### [Required action]
The records sit below this line. Repeat all of them exactly.

**********

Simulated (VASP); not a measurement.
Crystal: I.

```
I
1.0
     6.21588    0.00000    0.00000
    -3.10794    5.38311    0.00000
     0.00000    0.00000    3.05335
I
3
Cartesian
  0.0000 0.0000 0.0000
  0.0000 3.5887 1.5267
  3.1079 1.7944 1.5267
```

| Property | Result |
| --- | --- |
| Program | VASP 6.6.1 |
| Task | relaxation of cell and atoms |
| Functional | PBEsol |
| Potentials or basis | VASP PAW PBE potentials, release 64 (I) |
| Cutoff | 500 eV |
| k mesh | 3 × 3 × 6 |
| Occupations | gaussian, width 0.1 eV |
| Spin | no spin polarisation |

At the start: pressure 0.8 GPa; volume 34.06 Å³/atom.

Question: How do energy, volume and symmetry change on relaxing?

**********

### [Response area]
Simulated (VASP); not a measurement.
Crystal: I.

```
I
1.0
     6.21588    0.00000    0.00000
    -3.10794    5.38311    0.00000
     0.00000    0.00000    3.05335
I
3
Cartesian
  0.0000 0.0000 0.0000
  0.0000 3.5887 1.5267
  3.1079 1.7944 1.5267
```

| Property | Result |
| --- | --- |
| Program | VASP 6.6.1 |
| Task | relaxation of cell and atoms |
| Functional | PBEsol |
| Potentials or basis | VASP PAW PBE potentials, release 64 (I) |
| Cutoff | 500 eV |
| k mesh | 3 × 3 × 6 |
| Occupations | gaussian, width 0.1 eV |
| Spin | no spin polarisation |

At the start: pressure 0.8 GPa; volume 34.06 Å³/atom.

Question: How do energy, volume and symmetry change on relaxing?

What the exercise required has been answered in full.